Exercise data Start Marker

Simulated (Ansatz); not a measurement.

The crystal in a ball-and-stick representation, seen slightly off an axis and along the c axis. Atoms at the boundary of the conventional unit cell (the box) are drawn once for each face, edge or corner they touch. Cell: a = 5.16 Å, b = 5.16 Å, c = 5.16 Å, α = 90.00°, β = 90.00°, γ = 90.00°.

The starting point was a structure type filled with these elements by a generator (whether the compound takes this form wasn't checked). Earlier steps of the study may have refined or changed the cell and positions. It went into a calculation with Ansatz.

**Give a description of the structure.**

Exercise data End Marker

**Work instruction**
Your answer consists solely of the lines from the top of the records above through the line that contains "The starting point", each echoed exactly.

**Exercise answer**
Simulated (Ansatz); not a measurement.

The crystal in a ball-and-stick representation, seen slightly off an axis and along the c axis. Atoms at the boundary of the conventional unit cell (the box) are drawn once for each face, edge or corner they touch. Cell: a = 5.16 Å, b = 5.16 Å, c = 5.16 Å, α = 90.00°, β = 90.00°, γ = 90.00°.

The starting point was a structure type filled with these elements by a generator (whether the compound takes this form wasn't checked). Earlier steps of the study may have refined or changed the cell and positions. It went into a calculation with Ansatz.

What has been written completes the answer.